■ ACTIVITY ■
Set down exactly the lines of the listing below, please, beginning with the first and ending with the line that holds "5 | 18.01 |".

━━━━━━━━━━━━━━━━
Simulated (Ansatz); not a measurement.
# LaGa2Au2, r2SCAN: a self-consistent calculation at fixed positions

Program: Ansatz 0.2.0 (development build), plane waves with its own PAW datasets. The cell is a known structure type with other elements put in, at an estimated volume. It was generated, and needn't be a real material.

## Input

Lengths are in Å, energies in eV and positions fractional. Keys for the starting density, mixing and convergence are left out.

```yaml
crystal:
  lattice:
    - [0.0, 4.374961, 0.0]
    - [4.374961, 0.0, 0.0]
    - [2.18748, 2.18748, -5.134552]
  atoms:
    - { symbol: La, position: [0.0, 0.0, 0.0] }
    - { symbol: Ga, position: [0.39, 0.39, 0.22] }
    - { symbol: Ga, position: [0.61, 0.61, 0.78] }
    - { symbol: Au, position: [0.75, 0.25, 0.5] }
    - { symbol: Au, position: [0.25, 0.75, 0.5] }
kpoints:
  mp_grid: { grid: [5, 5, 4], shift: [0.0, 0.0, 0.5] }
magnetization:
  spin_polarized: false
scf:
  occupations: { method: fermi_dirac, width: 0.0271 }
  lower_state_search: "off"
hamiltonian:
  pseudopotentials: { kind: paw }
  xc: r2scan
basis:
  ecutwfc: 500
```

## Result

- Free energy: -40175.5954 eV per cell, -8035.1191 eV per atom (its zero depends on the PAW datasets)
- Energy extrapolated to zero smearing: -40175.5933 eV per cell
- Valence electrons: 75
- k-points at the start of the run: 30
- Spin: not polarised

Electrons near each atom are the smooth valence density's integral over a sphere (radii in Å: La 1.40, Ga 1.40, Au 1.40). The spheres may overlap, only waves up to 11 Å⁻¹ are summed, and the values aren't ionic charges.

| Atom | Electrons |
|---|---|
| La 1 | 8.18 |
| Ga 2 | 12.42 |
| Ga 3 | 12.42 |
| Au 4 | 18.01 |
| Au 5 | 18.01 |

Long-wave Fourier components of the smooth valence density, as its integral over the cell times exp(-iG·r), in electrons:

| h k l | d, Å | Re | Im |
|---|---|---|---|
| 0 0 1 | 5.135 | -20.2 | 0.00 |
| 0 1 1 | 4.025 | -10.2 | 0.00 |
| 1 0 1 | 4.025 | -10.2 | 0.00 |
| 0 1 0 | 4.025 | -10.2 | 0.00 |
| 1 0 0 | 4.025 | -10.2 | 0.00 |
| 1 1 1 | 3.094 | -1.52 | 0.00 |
━━━━━━━━━━━━━━━━

■ RESULT ■
Simulated (Ansatz); not a measurement.
# LaGa2Au2, r2SCAN: a self-consistent calculation at fixed positions

Program: Ansatz 0.2.0 (development build), plane waves with its own PAW datasets. The cell is a known structure type with other elements put in, at an estimated volume. It was generated, and needn't be a real material.

## Input

Lengths are in Å, energies in eV and positions fractional. Keys for the starting density, mixing and convergence are left out.

```yaml
crystal:
  lattice:
    - [0.0, 4.374961, 0.0]
    - [4.374961, 0.0, 0.0]
    - [2.18748, 2.18748, -5.134552]
  atoms:
    - { symbol: La, position: [0.0, 0.0, 0.0] }
    - { symbol: Ga, position: [0.39, 0.39, 0.22] }
    - { symbol: Ga, position: [0.61, 0.61, 0.78] }
    - { symbol: Au, position: [0.75, 0.25, 0.5] }
    - { symbol: Au, position: [0.25, 0.75, 0.5] }
kpoints:
  mp_grid: { grid: [5, 5, 4], shift: [0.0, 0.0, 0.5] }
magnetization:
  spin_polarized: false
scf:
  occupations: { method: fermi_dirac, width: 0.0271 }
  lower_state_search: "off"
hamiltonian:
  pseudopotentials: { kind: paw }
  xc: r2scan
basis:
  ecutwfc: 500
```

## Result

- Free energy: -40175.5954 eV per cell, -8035.1191 eV per atom (its zero depends on the PAW datasets)
- Energy extrapolated to zero smearing: -40175.5933 eV per cell
- Valence electrons: 75
- k-points at the start of the run: 30
- Spin: not polarised

Electrons near each atom are the smooth valence density's integral over a sphere (radii in Å: La 1.40, Ga 1.40, Au 1.40). The spheres may overlap, only waves up to 11 Å⁻¹ are summed, and the values aren't ionic charges.

| Atom | Electrons |
|---|---|
| La 1 | 8.18 |
| Ga 2 | 12.42 |
| Ga 3 | 12.42 |
| Au 4 | 18.01 |
| Au 5 | 18.01 |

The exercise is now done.